## Data records
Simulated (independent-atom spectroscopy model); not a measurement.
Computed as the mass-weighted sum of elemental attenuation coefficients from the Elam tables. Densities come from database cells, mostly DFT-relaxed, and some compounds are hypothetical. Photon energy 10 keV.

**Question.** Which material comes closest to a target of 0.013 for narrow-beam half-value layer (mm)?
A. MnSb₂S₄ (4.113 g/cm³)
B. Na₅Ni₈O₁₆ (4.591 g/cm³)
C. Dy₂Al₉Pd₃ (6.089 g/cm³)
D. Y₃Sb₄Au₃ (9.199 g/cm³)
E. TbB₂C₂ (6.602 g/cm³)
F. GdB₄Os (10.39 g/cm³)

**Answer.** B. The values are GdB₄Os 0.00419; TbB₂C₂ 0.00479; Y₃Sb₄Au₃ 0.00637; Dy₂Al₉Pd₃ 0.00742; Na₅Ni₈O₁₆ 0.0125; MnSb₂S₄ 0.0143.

## Action item
Return, unchanged, the run of lines above that opens with the line containing "half-value layer (mm)?" and closes with the line containing "F. GdB₄Os (10.39 g/cm³)". Include both.

## Written response
**Question.** Which material comes closest to a target of 0.013 for narrow-beam half-value layer (mm)?
A. MnSb₂S₄ (4.113 g/cm³)
B. Na₅Ni₈O₁₆ (4.591 g/cm³)
C. Dy₂Al₉Pd₃ (6.089 g/cm³)
D. Y₃Sb₄Au₃ (9.199 g/cm³)
E. TbB₂C₂ (6.602 g/cm³)
F. GdB₄Os (10.39 g/cm³)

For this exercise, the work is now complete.